:: Listed entries
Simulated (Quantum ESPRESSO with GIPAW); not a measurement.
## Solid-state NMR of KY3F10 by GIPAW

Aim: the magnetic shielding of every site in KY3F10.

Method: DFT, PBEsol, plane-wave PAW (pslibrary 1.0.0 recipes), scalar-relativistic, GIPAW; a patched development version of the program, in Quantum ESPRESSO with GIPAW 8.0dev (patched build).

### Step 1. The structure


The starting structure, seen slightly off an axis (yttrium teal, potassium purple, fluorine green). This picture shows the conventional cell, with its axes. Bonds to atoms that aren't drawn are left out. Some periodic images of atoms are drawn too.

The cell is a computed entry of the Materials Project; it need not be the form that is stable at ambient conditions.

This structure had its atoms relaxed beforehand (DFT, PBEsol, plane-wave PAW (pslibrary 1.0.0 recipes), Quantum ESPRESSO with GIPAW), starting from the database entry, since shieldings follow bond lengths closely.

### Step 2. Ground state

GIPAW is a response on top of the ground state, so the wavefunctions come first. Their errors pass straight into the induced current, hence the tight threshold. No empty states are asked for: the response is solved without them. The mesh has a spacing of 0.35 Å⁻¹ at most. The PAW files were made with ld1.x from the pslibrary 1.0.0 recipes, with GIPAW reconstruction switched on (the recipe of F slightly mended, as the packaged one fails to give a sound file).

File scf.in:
::::

■ Activity
Beginning with the line above that contains "This structure had", copy each line exactly up to and including the line that contains "GIPAW is a response", and go no further.

■ Result
This structure had its atoms relaxed beforehand (DFT, PBEsol, plane-wave PAW (pslibrary 1.0.0 recipes), Quantum ESPRESSO with GIPAW), starting from the database entry, since shieldings follow bond lengths closely.

### Step 2. Ground state

GIPAW is a response on top of the ground state, so the wavefunctions come first. Their errors pass straight into the induced current, hence the tight threshold. No empty states are asked for: the response is solved without them. The mesh has a spacing of 0.35 Å⁻¹ at most. The PAW files were made with ld1.x from the pslibrary 1.0.0 recipes, with GIPAW reconstruction switched on (the recipe of F slightly mended, as the packaged one fails to give a sound file).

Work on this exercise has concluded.